ACTION ITEM
Would you please set down the entries below exactly as shown?

-=-=-=-=-

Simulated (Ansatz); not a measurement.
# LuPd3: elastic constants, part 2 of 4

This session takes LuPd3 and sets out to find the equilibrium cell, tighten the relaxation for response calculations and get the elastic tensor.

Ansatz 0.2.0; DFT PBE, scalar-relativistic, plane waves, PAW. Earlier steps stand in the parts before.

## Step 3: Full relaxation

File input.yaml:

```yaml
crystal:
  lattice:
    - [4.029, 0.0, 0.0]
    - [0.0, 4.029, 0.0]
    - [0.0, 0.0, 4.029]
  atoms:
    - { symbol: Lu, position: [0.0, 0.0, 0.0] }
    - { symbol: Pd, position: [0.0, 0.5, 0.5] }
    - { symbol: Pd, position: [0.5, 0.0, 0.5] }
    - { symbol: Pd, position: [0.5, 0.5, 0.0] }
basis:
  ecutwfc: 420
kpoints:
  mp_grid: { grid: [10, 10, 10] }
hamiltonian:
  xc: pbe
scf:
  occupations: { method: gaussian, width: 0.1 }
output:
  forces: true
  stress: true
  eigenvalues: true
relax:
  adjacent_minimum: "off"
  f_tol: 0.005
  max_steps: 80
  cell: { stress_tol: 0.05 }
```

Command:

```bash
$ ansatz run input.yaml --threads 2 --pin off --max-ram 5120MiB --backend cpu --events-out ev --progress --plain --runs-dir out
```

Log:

-=-=-=-=-

RESPONSE AREA
Simulated (Ansatz); not a measurement.
# LuPd3: elastic constants, part 2 of 4

This session takes LuPd3 and sets out to find the equilibrium cell, tighten the relaxation for response calculations and get the elastic tensor.

Ansatz 0.2.0; DFT PBE, scalar-relativistic, plane waves, PAW. Earlier steps stand in the parts before.

## Step 3: Full relaxation

File input.yaml:

```yaml
crystal:
  lattice:
    - [4.029, 0.0, 0.0]
    - [0.0, 4.029, 0.0]
    - [0.0, 0.0, 4.029]
  atoms:
    - { symbol: Lu, position: [0.0, 0.0, 0.0] }
    - { symbol: Pd, position: [0.0, 0.5, 0.5] }
    - { symbol: Pd, position: [0.5, 0.0, 0.5] }
    - { symbol: Pd, position: [0.5, 0.5, 0.0] }
basis:
  ecutwfc: 420
kpoints:
  mp_grid: { grid: [10, 10, 10] }
hamiltonian:
  xc: pbe
scf:
  occupations: { method: gaussian, width: 0.1 }
output:
  forces: true
  stress: true
  eigenvalues: true
relax:
  adjacent_minimum: "off"
  f_tol: 0.005
  max_steps: 80
  cell: { stress_tol: 0.05 }
```

Command:

```bash
$ ansatz run input.yaml --threads 2 --pin off --max-ram 5120MiB --backend cpu --events-out ev --progress --plain --runs-dir out
```

Log:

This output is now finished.